→ **Recorded information**
*** Begin section ***
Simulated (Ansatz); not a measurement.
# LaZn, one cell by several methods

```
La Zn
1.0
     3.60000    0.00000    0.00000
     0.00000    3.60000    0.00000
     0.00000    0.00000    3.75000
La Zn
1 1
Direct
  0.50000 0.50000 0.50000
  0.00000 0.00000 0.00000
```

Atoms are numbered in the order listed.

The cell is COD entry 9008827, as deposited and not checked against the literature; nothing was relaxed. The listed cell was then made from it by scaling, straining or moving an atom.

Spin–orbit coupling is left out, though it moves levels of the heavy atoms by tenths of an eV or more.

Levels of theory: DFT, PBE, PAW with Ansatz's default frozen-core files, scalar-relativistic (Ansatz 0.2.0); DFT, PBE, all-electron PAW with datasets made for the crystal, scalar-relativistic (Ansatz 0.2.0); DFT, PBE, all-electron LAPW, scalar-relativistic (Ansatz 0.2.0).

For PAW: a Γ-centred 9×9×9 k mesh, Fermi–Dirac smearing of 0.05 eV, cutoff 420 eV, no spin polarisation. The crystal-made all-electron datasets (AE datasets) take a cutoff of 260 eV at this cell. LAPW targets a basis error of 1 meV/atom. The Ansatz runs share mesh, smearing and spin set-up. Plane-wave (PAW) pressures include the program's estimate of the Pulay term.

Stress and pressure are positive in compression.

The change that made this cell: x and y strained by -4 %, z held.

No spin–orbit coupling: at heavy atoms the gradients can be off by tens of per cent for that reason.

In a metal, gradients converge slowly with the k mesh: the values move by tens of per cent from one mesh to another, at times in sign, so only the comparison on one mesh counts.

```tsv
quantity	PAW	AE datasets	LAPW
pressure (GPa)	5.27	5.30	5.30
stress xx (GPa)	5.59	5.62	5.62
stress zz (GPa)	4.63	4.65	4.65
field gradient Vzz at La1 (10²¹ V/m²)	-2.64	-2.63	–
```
*** End section ***

→ **Exercise**
Of the entries above, repeat exactly the lines from the line with "For PAW: a Γ-centred" through the line with "In a metal, gradients", both of them included.

→ **Task output**
For PAW: a Γ-centred 9×9×9 k mesh, Fermi–Dirac smearing of 0.05 eV, cutoff 420 eV, no spin polarisation. The crystal-made all-electron datasets (AE datasets) take a cutoff of 260 eV at this cell. LAPW targets a basis error of 1 meV/atom. The Ansatz runs share mesh, smearing and spin set-up. Plane-wave (PAW) pressures include the program's estimate of the Pulay term.

Stress and pressure are positive in compression.

The change that made this cell: x and y strained by -4 %, z held.

No spin–orbit coupling: at heavy atoms the gradients can be off by tens of per cent for that reason.

In a metal, gradients converge slowly with the k mesh: the values move by tens of per cent from one mesh to another, at times in sign, so only the comparison on one mesh counts.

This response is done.